.....

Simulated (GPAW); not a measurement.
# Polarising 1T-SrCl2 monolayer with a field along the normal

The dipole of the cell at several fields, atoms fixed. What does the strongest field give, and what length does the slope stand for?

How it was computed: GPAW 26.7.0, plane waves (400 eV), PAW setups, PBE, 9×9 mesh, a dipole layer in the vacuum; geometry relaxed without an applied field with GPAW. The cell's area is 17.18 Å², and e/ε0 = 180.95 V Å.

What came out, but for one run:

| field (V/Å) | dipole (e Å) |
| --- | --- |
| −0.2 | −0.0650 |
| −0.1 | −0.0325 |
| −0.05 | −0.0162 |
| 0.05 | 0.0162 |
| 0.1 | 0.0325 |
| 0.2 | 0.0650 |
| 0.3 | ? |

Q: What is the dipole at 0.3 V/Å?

.....

- _Assignment_
Every record must be output again with its wording unchanged.

- _Your response_
Simulated (GPAW); not a measurement.
# Polarising 1T-SrCl2 monolayer with a field along the normal

The dipole of the cell at several fields, atoms fixed. What does the strongest field give, and what length does the slope stand for?

How it was computed: GPAW 26.7.0, plane waves (400 eV), PAW setups, PBE, 9×9 mesh, a dipole layer in the vacuum; geometry relaxed without an applied field with GPAW. The cell's area is 17.18 Å², and e/ε0 = 180.95 V Å.

What came out, but for one run:

| field (V/Å) | dipole (e Å) |
| --- | --- |
| −0.2 | −0.0650 |
| −0.1 | −0.0325 |
| −0.05 | −0.0162 |
| 0.05 | 0.0162 |
| 0.1 | 0.0325 |
| 0.2 | 0.0650 |
| 0.3 | ? |

Q: What is the dipole at 0.3 V/Å?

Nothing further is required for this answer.